**Work instruction:** Below are entries; print them exactly from the first line through the one containing "Angle-resolved photoemission from".

**Data shown:**
■ ■ ■

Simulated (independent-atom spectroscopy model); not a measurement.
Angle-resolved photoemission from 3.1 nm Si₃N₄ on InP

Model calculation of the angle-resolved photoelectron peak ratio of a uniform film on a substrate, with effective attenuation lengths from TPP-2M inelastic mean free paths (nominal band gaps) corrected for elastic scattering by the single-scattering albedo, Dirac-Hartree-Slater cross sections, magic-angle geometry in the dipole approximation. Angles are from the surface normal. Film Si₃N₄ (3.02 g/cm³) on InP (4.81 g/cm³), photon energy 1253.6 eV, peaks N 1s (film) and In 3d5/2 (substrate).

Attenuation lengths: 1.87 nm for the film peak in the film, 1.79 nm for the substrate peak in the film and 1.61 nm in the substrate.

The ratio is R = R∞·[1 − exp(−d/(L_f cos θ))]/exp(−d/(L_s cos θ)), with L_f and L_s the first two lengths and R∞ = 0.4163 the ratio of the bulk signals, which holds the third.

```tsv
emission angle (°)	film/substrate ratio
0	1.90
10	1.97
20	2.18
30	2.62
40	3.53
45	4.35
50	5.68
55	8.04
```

■ ■ ■

**Solution:**
Simulated (independent-atom spectroscopy model); not a measurement.
Angle-resolved photoemission from 3.1 nm Si₃N₄ on InP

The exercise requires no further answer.